————

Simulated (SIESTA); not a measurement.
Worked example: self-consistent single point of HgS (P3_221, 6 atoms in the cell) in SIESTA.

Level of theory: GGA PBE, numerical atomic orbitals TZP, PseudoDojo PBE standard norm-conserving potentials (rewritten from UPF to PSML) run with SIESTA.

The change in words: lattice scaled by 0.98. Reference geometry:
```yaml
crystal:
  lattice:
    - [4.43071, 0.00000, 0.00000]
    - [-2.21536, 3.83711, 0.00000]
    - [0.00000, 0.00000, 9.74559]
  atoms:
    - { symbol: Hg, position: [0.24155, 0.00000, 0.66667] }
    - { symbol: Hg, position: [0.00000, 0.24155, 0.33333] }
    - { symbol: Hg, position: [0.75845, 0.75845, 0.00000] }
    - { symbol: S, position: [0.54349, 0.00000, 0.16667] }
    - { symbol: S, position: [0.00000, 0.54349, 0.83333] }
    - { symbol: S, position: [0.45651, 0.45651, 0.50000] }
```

————

§ **ACTIVITY**: Transcribe all of the material above so that it matches the source exactly.

§ **RESPONSE AREA**:
Simulated (SIESTA); not a measurement.
Worked example: self-consistent single point of HgS (P3_221, 6 atoms in the cell) in SIESTA.

Level of theory: GGA PBE, numerical atomic orbitals TZP, PseudoDojo PBE standard norm-conserving potentials (rewritten from UPF to PSML) run with SIESTA.

The change in words: lattice scaled by 0.98. Reference geometry:
```yaml
crystal:
  lattice:
    - [4.43071, 0.00000, 0.00000]
    - [-2.21536, 3.83711, 0.00000]
    - [0.00000, 0.00000, 9.74559]
  atoms:
    - { symbol: Hg, position: [0.24155, 0.00000, 0.66667] }
    - { symbol: Hg, position: [0.00000, 0.24155, 0.33333] }
    - { symbol: Hg, position: [0.75845, 0.75845, 0.00000] }
    - { symbol: S, position: [0.54349, 0.00000, 0.16667] }
    - { symbol: S, position: [0.00000, 0.54349, 0.83333] }
    - { symbol: S, position: [0.45651, 0.45651, 0.50000] }
```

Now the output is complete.